### SOURCE MATERIAL
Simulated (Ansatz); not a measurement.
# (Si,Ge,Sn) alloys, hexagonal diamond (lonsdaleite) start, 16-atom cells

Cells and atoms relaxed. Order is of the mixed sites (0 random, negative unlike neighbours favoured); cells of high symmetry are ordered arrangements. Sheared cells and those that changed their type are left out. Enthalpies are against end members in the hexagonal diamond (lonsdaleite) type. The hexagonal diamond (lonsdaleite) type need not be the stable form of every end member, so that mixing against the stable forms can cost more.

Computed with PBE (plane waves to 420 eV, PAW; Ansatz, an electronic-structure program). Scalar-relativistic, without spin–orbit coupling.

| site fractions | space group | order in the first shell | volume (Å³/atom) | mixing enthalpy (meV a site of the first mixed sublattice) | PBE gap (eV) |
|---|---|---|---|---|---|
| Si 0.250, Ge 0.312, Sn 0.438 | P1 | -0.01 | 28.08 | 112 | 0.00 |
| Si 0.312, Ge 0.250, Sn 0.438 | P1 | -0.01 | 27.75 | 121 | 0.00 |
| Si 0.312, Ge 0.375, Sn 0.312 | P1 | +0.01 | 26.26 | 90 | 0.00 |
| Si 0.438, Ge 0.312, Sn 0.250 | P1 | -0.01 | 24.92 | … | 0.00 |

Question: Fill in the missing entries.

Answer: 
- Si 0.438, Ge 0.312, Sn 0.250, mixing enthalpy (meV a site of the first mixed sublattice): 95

### ASSIGNED TASK
Write the listing out again, word for word, in its entirety.

### YOUR RESPONSE
Simulated (Ansatz); not a measurement.
# (Si,Ge,Sn) alloys, hexagonal diamond (lonsdaleite) start, 16-atom cells

Cells and atoms relaxed. Order is of the mixed sites (0 random, negative unlike neighbours favoured); cells of high symmetry are ordered arrangements. Sheared cells and those that changed their type are left out. Enthalpies are against end members in the hexagonal diamond (lonsdaleite) type. The hexagonal diamond (lonsdaleite) type need not be the stable form of every end member, so that mixing against the stable forms can cost more.

Computed with PBE (plane waves to 420 eV, PAW; Ansatz, an electronic-structure program). Scalar-relativistic, without spin–orbit coupling.

| site fractions | space group | order in the first shell | volume (Å³/atom) | mixing enthalpy (meV a site of the first mixed sublattice) | PBE gap (eV) |
|---|---|---|---|---|---|
| Si 0.250, Ge 0.312, Sn 0.438 | P1 | -0.01 | 28.08 | 112 | 0.00 |
| Si 0.312, Ge 0.250, Sn 0.438 | P1 | -0.01 | 27.75 | 121 | 0.00 |
| Si 0.312, Ge 0.375, Sn 0.312 | P1 | +0.01 | 26.26 | 90 | 0.00 |
| Si 0.438, Ge 0.312, Sn 0.250 | P1 | -0.01 | 24.92 | … | 0.00 |

Question: Fill in the missing entries.

Answer: 
- Si 0.438, Ge 0.312, Sn 0.250, mixing enthalpy (meV a site of the first mixed sublattice): 95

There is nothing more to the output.